- [Requirement]
Write down each of the records again, exactly and in full.

⁂

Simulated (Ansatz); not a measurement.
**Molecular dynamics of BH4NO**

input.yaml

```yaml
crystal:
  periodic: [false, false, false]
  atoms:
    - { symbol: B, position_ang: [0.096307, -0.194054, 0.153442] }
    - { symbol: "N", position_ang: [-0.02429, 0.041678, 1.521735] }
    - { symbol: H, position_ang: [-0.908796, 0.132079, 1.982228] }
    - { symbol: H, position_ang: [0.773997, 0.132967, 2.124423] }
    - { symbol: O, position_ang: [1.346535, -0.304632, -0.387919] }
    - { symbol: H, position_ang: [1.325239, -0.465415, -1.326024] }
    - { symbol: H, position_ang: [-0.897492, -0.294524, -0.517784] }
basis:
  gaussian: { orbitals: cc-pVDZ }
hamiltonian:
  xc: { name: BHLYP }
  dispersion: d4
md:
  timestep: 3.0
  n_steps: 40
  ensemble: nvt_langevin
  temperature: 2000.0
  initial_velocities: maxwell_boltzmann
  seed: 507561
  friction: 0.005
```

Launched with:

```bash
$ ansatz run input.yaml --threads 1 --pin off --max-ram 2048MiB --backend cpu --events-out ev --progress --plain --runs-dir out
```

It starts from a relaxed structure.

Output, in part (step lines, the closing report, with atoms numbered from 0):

⁂

- [Answer section]
Simulated (Ansatz); not a measurement.
**Molecular dynamics of BH4NO**

input.yaml

```yaml
crystal:
  periodic: [false, false, false]
  atoms:
    - { symbol: B, position_ang: [0.096307, -0.194054, 0.153442] }
    - { symbol: "N", position_ang: [-0.02429, 0.041678, 1.521735] }
    - { symbol: H, position_ang: [-0.908796, 0.132079, 1.982228] }
    - { symbol: H, position_ang: [0.773997, 0.132967, 2.124423] }
    - { symbol: O, position_ang: [1.346535, -0.304632, -0.387919] }
    - { symbol: H, position_ang: [1.325239, -0.465415, -1.326024] }
    - { symbol: H, position_ang: [-0.897492, -0.294524, -0.517784] }
basis:
  gaussian: { orbitals: cc-pVDZ }
hamiltonian:
  xc: { name: BHLYP }
  dispersion: d4
md:
  timestep: 3.0
  n_steps: 40
  ensemble: nvt_langevin
  temperature: 2000.0
  initial_velocities: maxwell_boltzmann
  seed: 507561
  friction: 0.005
```

Launched with:

```bash
$ ansatz run input.yaml --threads 1 --pin off --max-ram 2048MiB --backend cpu --events-out ev --progress --plain --runs-dir out
```

It starts from a relaxed structure.

Output, in part (step lines, the closing report, with atoms numbered from 0):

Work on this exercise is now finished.